Stored data.
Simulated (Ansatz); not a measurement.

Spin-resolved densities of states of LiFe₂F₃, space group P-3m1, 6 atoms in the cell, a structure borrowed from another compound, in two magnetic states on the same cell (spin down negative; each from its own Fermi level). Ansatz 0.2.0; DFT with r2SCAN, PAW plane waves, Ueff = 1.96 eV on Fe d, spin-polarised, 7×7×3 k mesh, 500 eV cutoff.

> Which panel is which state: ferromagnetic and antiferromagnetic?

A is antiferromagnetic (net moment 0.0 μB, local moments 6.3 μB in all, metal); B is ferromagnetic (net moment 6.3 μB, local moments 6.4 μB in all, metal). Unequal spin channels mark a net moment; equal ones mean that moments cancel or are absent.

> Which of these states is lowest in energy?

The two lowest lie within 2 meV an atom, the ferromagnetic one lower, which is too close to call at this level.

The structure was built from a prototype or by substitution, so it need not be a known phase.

Work order.
Please reproduce the entire listing. Keep it identical.

Expected answer.
Simulated (Ansatz); not a measurement.

Spin-resolved densities of states of LiFe₂F₃, space group P-3m1, 6 atoms in the cell, a structure borrowed from another compound, in two magnetic states on the same cell (spin down negative; each from its own Fermi level). Ansatz 0.2.0; DFT with r2SCAN, PAW plane waves, Ueff = 1.96 eV on Fe d, spin-polarised, 7×7×3 k mesh, 500 eV cutoff.

> Which panel is which state: ferromagnetic and antiferromagnetic?

A is antiferromagnetic (net moment 0.0 μB, local moments 6.3 μB in all, metal); B is ferromagnetic (net moment 6.3 μB, local moments 6.4 μB in all, metal). Unequal spin channels mark a net moment; equal ones mean that moments cancel or are absent.

> Which of these states is lowest in energy?

The two lowest lie within 2 meV an atom, the ferromagnetic one lower, which is too close to call at this level.

The structure was built from a prototype or by substitution, so it need not be a known phase.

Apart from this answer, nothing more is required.